ACTIVITY:
Repeat the lines of the data that follow, please, starting at the first and stopping after the one with "VASP 6.6.1 and Ansatz 0.2.0.".

□ □ □ □ □
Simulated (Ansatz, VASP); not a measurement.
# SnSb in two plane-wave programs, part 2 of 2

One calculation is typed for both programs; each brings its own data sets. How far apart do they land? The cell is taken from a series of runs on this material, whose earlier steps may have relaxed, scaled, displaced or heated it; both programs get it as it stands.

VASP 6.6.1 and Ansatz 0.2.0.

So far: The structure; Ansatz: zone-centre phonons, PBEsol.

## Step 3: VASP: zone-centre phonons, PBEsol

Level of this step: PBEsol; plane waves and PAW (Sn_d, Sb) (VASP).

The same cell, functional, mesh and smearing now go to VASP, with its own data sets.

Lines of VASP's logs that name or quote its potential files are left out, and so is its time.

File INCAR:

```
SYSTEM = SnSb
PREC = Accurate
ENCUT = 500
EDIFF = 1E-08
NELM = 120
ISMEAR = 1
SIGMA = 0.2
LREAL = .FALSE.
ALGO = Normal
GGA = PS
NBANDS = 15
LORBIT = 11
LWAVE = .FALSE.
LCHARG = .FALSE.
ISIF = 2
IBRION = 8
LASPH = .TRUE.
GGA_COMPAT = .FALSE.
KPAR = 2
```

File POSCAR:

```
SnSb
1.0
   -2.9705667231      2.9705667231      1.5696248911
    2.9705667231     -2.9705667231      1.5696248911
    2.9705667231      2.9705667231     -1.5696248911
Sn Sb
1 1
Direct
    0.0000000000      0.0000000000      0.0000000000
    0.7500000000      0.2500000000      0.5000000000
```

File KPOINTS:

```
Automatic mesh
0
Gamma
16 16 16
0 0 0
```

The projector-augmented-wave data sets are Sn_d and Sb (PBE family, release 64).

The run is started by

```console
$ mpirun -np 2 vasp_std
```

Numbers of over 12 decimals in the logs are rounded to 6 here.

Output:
□ □ □ □ □

YOUR SOLUTION:
Simulated (Ansatz, VASP); not a measurement.
# SnSb in two plane-wave programs, part 2 of 2

One calculation is typed for both programs; each brings its own data sets. How far apart do they land? The cell is taken from a series of runs on this material, whose earlier steps may have relaxed, scaled, displaced or heated it; both programs get it as it stands.

VASP 6.6.1 and Ansatz 0.2.0.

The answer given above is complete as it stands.